Please give back, word for word, only the lines starting at the one containing "- Dipole correction: no" and ending at the one containing "Run time: 3.8" within the material below.

BEGIN Excerpted records

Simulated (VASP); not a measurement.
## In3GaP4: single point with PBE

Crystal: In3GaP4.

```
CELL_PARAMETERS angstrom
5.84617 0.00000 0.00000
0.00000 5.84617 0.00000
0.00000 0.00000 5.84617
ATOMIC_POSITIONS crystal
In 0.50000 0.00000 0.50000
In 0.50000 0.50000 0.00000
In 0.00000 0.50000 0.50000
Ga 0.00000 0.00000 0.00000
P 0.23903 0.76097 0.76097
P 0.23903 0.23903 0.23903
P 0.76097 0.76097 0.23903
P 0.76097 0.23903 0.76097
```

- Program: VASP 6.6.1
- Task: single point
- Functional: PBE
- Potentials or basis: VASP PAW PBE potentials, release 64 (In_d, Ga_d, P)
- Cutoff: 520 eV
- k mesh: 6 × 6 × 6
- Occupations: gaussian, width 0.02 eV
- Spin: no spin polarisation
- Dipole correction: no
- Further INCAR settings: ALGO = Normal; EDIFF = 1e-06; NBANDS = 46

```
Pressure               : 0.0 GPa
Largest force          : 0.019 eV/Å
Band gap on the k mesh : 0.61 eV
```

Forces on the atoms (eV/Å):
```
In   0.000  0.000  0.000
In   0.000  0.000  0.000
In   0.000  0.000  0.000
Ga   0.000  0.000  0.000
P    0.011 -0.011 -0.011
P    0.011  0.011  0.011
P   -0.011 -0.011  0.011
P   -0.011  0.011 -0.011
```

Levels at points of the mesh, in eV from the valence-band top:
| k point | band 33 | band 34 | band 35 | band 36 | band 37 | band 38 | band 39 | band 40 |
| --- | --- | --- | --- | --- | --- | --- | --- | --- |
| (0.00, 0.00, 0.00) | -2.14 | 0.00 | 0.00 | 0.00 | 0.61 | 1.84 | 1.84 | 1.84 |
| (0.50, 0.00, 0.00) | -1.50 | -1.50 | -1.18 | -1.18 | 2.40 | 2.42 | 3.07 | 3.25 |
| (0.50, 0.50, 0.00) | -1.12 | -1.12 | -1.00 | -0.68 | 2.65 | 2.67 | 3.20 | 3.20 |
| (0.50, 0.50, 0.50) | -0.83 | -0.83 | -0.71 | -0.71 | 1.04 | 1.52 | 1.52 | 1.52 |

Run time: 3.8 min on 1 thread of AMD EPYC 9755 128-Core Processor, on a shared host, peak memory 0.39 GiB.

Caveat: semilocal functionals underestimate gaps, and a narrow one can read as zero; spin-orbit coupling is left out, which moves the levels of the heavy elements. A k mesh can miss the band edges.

END Excerpted records

_Exercise solution_
- Dipole correction: no
- Further INCAR settings: ALGO = Normal; EDIFF = 1e-06; NBANDS = 46

```
Pressure               : 0.0 GPa
Largest force          : 0.019 eV/Å
Band gap on the k mesh : 0.61 eV
```

Forces on the atoms (eV/Å):
```
In   0.000  0.000  0.000
In   0.000  0.000  0.000
In   0.000  0.000  0.000
Ga   0.000  0.000  0.000
P    0.011 -0.011 -0.011
P    0.011  0.011  0.011
P   -0.011 -0.011  0.011
P   -0.011  0.011 -0.011
```

Levels at points of the mesh, in eV from the valence-band top:
| k point | band 33 | band 34 | band 35 | band 36 | band 37 | band 38 | band 39 | band 40 |
| --- | --- | --- | --- | --- | --- | --- | --- | --- |
| (0.00, 0.00, 0.00) | -2.14 | 0.00 | 0.00 | 0.00 | 0.61 | 1.84 | 1.84 | 1.84 |
| (0.50, 0.00, 0.00) | -1.50 | -1.50 | -1.18 | -1.18 | 2.40 | 2.42 | 3.07 | 3.25 |
| (0.50, 0.50, 0.00) | -1.12 | -1.12 | -1.00 | -0.68 | 2.65 | 2.67 | 3.20 | 3.20 |
| (0.50, 0.50, 0.50) | -0.83 | -0.83 | -0.71 | -0.71 | 1.04 | 1.52 | 1.52 | 1.52 |

Run time: 3.8 min on 1 thread of AMD EPYC 9755 128-Core Processor, on a shared host, peak memory 0.39 GiB.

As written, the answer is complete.